START Source data
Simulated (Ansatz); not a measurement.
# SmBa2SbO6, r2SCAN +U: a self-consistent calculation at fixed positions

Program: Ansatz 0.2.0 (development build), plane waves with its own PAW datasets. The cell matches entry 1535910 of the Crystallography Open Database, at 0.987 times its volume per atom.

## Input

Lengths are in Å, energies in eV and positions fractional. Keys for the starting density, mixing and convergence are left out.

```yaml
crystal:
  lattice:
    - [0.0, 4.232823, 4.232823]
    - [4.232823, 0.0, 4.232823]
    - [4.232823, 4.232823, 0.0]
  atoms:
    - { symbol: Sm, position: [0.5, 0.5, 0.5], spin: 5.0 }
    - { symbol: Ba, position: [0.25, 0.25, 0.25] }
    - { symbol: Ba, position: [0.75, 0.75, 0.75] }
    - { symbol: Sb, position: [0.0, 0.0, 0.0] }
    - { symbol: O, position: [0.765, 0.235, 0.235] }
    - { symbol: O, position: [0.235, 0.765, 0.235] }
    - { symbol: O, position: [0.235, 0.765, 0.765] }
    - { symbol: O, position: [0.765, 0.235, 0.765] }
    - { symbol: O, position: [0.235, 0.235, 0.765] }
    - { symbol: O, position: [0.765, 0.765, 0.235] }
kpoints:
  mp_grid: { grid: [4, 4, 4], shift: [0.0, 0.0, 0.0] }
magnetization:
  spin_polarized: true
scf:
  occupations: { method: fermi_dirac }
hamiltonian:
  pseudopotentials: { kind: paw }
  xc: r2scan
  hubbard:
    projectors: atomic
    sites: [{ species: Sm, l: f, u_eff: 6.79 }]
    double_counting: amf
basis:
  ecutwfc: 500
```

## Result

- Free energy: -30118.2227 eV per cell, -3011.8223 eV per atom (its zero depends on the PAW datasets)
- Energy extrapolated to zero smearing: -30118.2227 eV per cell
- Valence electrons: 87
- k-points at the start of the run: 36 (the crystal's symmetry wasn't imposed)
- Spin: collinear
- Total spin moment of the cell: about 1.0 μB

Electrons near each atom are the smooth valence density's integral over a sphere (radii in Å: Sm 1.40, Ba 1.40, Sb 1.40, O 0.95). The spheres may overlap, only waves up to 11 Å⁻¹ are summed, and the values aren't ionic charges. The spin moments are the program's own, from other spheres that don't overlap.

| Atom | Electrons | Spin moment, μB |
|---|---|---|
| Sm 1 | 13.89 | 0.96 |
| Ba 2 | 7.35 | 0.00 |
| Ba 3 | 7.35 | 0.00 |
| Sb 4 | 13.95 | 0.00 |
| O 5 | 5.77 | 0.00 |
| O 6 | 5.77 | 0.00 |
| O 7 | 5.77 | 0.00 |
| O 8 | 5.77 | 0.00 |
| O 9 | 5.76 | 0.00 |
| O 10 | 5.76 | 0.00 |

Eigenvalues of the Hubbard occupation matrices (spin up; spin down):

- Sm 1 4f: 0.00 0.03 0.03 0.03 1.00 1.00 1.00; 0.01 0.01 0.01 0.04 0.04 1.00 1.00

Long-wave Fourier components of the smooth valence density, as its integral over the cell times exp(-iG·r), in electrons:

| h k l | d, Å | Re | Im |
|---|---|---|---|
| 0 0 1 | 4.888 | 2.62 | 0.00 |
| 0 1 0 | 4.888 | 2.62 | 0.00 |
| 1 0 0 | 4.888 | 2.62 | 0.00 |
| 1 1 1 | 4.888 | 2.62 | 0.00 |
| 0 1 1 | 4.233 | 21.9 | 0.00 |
END Source data

# [Required action]
Out of the listing above, reproduce exactly the lines from the one with "- Valence electrons: 87" up to and including the one with "- Total spin moment of the cell: about 1.0 μB".

# [Response area]
- Valence electrons: 87
- k-points at the start of the run: 36 (the crystal's symmetry wasn't imposed)
- Spin: collinear
- Total spin moment of the cell: about 1.0 μB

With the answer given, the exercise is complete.